BEGIN Given records

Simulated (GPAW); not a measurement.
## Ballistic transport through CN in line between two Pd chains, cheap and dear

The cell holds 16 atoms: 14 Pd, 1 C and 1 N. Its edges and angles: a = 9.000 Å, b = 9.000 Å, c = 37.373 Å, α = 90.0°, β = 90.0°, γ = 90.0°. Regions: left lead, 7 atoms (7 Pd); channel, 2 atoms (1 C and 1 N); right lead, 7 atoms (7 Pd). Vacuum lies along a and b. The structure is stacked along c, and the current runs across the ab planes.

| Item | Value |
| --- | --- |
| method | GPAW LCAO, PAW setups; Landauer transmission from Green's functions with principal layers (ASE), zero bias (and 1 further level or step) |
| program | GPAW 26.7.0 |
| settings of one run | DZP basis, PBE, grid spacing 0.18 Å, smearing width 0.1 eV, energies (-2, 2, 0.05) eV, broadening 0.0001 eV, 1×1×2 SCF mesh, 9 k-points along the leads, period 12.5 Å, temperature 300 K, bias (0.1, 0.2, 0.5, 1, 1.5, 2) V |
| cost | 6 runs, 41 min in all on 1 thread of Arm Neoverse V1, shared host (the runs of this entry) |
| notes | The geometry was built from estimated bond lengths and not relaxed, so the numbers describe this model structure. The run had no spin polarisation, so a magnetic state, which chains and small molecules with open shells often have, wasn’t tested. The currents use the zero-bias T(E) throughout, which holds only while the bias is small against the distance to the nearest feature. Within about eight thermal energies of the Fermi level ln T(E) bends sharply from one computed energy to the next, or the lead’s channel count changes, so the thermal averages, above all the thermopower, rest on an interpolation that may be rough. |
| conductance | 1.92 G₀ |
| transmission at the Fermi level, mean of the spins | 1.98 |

END Given records

Work order
Restate all the material exactly, word for word.

Response
Simulated (GPAW); not a measurement.
## Ballistic transport through CN in line between two Pd chains, cheap and dear

The cell holds 16 atoms: 14 Pd, 1 C and 1 N. Its edges and angles: a = 9.000 Å, b = 9.000 Å, c = 37.373 Å, α = 90.0°, β = 90.0°, γ = 90.0°. Regions: left lead, 7 atoms (7 Pd); channel, 2 atoms (1 C and 1 N); right lead, 7 atoms (7 Pd). Vacuum lies along a and b. The structure is stacked along c, and the current runs across the ab planes.

| Item | Value |
| --- | --- |
| method | GPAW LCAO, PAW setups; Landauer transmission from Green's functions with principal layers (ASE), zero bias (and 1 further level or step) |
| program | GPAW 26.7.0 |
| settings of one run | DZP basis, PBE, grid spacing 0.18 Å, smearing width 0.1 eV, energies (-2, 2, 0.05) eV, broadening 0.0001 eV, 1×1×2 SCF mesh, 9 k-points along the leads, period 12.5 Å, temperature 300 K, bias (0.1, 0.2, 0.5, 1, 1.5, 2) V |
| cost | 6 runs, 41 min in all on 1 thread of Arm Neoverse V1, shared host (the runs of this entry) |
| notes | The geometry was built from estimated bond lengths and not relaxed, so the numbers describe this model structure. The run had no spin polarisation, so a magnetic state, which chains and small molecules with open shells often have, wasn’t tested. The currents use the zero-bias T(E) throughout, which holds only while the bias is small against the distance to the nearest feature. Within about eight thermal energies of the Fermi level ln T(E) bends sharply from one computed energy to the next, or the lead’s channel count changes, so the thermal averages, above all the thermopower, rest on an interpolation that may be rough. |
| conductance | 1.92 G₀ |
| transmission at the Fermi level, mean of the spins | 1.98 |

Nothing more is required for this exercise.